### ACTION ITEM
What you give must be exactly the lines of the material from the first through the line that contains "Frames 5 fs", inclusive, and no others.

### EXCERPTED DATA
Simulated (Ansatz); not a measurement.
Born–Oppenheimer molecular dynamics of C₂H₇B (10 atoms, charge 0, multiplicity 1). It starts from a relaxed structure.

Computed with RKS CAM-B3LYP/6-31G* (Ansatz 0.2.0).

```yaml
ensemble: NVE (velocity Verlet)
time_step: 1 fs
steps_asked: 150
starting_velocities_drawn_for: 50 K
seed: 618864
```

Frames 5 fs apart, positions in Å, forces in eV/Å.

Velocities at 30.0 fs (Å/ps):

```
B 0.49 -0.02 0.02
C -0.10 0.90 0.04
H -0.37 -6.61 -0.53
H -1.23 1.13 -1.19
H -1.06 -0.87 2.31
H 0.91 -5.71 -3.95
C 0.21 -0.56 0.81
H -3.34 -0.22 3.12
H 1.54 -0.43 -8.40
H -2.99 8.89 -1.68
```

### WRITTEN REPLY
Simulated (Ansatz); not a measurement.
Born–Oppenheimer molecular dynamics of C₂H₇B (10 atoms, charge 0, multiplicity 1). It starts from a relaxed structure.

Computed with RKS CAM-B3LYP/6-31G* (Ansatz 0.2.0).

```yaml
ensemble: NVE (velocity Verlet)
time_step: 1 fs
steps_asked: 150
starting_velocities_drawn_for: 50 K
seed: 618864
```

Frames 5 fs apart, positions in Å, forces in eV/Å.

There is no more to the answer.